[Opening Entries shown section]

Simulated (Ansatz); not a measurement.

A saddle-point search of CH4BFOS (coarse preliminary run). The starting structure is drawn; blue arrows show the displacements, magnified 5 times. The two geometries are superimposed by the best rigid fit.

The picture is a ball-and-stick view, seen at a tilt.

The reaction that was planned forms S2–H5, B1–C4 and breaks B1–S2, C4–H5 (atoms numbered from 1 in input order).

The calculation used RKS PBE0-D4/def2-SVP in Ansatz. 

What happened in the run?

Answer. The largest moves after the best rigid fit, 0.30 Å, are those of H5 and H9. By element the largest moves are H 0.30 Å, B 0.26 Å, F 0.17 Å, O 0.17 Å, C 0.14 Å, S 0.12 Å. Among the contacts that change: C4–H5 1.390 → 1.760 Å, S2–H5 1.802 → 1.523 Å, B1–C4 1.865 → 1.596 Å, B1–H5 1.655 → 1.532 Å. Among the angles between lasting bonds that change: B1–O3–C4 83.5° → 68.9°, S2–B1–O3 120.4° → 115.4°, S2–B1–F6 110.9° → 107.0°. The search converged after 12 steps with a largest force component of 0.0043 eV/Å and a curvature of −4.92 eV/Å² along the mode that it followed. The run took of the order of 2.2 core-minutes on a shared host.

[Closing Entries shown section]

_Action item_.
With the first line being the one containing "The calculation used" and the last line the one containing "What happened in the run?", transcribe exactly the lines above that fall in that range.

_Written answer_.
The calculation used RKS PBE0-D4/def2-SVP in Ansatz. 

What happened in the run?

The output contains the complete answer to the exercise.